» **Listed records**
----------------
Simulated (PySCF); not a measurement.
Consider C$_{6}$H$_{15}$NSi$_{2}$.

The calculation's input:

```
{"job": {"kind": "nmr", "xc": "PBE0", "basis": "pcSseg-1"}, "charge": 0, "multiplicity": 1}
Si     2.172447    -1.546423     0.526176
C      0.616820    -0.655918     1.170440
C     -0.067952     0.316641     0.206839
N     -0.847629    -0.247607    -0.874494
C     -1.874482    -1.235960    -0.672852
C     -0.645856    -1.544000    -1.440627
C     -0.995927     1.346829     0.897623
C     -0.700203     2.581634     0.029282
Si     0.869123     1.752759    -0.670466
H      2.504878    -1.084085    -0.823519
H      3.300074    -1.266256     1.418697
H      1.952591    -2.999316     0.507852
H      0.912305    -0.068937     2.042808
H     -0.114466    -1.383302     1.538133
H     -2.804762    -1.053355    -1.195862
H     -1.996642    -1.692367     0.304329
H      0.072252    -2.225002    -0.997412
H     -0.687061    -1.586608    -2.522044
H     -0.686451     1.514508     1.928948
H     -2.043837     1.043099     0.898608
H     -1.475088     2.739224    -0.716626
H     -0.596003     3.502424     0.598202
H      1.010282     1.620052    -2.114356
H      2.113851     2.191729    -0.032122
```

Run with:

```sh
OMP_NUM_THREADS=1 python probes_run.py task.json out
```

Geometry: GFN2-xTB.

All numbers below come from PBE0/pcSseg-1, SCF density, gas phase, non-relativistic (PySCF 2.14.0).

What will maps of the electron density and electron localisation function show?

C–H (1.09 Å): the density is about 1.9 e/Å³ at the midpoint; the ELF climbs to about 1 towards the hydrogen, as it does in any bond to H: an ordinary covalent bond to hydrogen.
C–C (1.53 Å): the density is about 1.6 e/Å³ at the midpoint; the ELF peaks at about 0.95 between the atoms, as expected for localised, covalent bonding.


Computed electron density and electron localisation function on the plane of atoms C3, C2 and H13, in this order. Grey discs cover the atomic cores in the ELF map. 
----------------

» **Action item**
Word for word, set down the lines from the beginning of the records through the line that holds "Geometry: GFN2-xTB.". Leave out the rest.

» **Reply**
Simulated (PySCF); not a measurement.
Consider C$_{6}$H$_{15}$NSi$_{2}$.

The calculation's input:

```
{"job": {"kind": "nmr", "xc": "PBE0", "basis": "pcSseg-1"}, "charge": 0, "multiplicity": 1}
Si     2.172447    -1.546423     0.526176
C      0.616820    -0.655918     1.170440
C     -0.067952     0.316641     0.206839
N     -0.847629    -0.247607    -0.874494
C     -1.874482    -1.235960    -0.672852
C     -0.645856    -1.544000    -1.440627
C     -0.995927     1.346829     0.897623
C     -0.700203     2.581634     0.029282
Si     0.869123     1.752759    -0.670466
H      2.504878    -1.084085    -0.823519
H      3.300074    -1.266256     1.418697
H      1.952591    -2.999316     0.507852
H      0.912305    -0.068937     2.042808
H     -0.114466    -1.383302     1.538133
H     -2.804762    -1.053355    -1.195862
H     -1.996642    -1.692367     0.304329
H      0.072252    -2.225002    -0.997412
H     -0.687061    -1.586608    -2.522044
H     -0.686451     1.514508     1.928948
H     -2.043837     1.043099     0.898608
H     -1.475088     2.739224    -0.716626
H     -0.596003     3.502424     0.598202
H      1.010282     1.620052    -2.114356
H      2.113851     2.191729    -0.032122
```

Run with:

```sh
OMP_NUM_THREADS=1 python probes_run.py task.json out
```

Geometry: GFN2-xTB.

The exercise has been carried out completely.